SOURCE INFORMATION:
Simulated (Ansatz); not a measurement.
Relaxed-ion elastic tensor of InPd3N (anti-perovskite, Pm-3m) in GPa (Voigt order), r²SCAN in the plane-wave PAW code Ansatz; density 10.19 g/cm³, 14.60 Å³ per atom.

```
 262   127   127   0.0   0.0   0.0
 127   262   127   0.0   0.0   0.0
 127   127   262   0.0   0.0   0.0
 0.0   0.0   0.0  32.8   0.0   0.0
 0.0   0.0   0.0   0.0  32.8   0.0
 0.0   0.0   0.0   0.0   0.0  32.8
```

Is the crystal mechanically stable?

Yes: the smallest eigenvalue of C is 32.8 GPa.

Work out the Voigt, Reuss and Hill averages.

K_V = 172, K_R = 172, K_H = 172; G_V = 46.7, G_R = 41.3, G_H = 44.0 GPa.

EXERCISE:
Every record, word for word, must be returned.

YOUR SOLUTION:
Simulated (Ansatz); not a measurement.
Relaxed-ion elastic tensor of InPd3N (anti-perovskite, Pm-3m) in GPa (Voigt order), r²SCAN in the plane-wave PAW code Ansatz; density 10.19 g/cm³, 14.60 Å³ per atom.

```
 262   127   127   0.0   0.0   0.0
 127   262   127   0.0   0.0   0.0
 127   127   262   0.0   0.0   0.0
 0.0   0.0   0.0  32.8   0.0   0.0
 0.0   0.0   0.0   0.0  32.8   0.0
 0.0   0.0   0.0   0.0   0.0  32.8
```

Is the crystal mechanically stable?

Yes: the smallest eigenvalue of C is 32.8 GPa.

Work out the Voigt, Reuss and Hill averages.

K_V = 172, K_R = 172, K_H = 172; G_V = 46.7, G_R = 41.3, G_H = 44.0 GPa.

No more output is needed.